Top of Exercise data

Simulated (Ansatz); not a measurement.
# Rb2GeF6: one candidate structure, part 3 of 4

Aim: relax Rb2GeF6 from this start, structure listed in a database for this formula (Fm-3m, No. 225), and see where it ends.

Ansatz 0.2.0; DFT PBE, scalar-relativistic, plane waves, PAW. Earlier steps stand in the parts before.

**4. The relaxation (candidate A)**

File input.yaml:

Bottom of Exercise data

- Assignment: Look above for the line with "Ansatz 0.2.0; DFT" and the line with "relaxation (candidate A)**". Write out those two lines and all the lines between them, exactly, and no others.

- Answer section:
Ansatz 0.2.0; DFT PBE, scalar-relativistic, plane waves, PAW. Earlier steps stand in the parts before.

**4. The relaxation (candidate A)**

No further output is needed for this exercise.